━━━━━━━━
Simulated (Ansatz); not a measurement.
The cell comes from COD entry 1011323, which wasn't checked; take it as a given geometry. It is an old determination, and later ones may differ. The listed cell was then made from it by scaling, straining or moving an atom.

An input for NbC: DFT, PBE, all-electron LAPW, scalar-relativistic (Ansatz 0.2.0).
━━━━━━━━

_Task item_:
Return the material exactly. Leave out no line.

_Your response_:
Simulated (Ansatz); not a measurement.
The cell comes from COD entry 1011323, which wasn't checked; take it as a given geometry. It is an old determination, and later ones may differ. The listed cell was then made from it by scaling, straining or moving an atom.

An input for NbC: DFT, PBE, all-electron LAPW, scalar-relativistic (Ansatz 0.2.0).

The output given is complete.